◆ **REQUIREMENT**
From the first line of the records below through the line containing "The start was", copy everything exactly and nothing more.

◆ **RECORD EXTRACTS**
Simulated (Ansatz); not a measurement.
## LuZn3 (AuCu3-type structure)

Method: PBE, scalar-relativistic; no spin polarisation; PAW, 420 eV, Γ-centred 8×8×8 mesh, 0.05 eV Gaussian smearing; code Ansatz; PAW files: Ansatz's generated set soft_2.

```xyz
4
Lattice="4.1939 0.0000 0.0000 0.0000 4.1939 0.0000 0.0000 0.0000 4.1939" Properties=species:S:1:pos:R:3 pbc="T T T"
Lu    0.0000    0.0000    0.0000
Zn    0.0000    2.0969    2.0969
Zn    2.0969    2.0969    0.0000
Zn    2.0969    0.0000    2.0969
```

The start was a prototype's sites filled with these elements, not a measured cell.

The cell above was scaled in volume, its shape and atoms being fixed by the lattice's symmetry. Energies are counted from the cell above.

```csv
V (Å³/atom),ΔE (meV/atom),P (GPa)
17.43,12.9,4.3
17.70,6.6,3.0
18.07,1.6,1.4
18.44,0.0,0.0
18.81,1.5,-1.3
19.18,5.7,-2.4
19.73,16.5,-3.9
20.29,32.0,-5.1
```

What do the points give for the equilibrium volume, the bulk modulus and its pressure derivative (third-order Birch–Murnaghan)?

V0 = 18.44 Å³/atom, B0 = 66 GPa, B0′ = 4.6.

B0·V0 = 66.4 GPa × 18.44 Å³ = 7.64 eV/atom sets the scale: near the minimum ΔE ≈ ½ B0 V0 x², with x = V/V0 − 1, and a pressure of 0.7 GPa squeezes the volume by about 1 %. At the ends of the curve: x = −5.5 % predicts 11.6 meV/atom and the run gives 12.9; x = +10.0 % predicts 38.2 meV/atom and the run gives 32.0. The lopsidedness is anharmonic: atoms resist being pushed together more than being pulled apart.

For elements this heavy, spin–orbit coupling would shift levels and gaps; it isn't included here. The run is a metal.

◆ **RESPONSE BOX**
Simulated (Ansatz); not a measurement.
## LuZn3 (AuCu3-type structure)

Method: PBE, scalar-relativistic; no spin polarisation; PAW, 420 eV, Γ-centred 8×8×8 mesh, 0.05 eV Gaussian smearing; code Ansatz; PAW files: Ansatz's generated set soft_2.

```xyz
4
Lattice="4.1939 0.0000 0.0000 0.0000 4.1939 0.0000 0.0000 0.0000 4.1939" Properties=species:S:1:pos:R:3 pbc="T T T"
Lu    0.0000    0.0000    0.0000
Zn    0.0000    2.0969    2.0969
Zn    2.0969    2.0969    0.0000
Zn    2.0969    0.0000    2.0969
```

The start was a prototype's sites filled with these elements, not a measured cell.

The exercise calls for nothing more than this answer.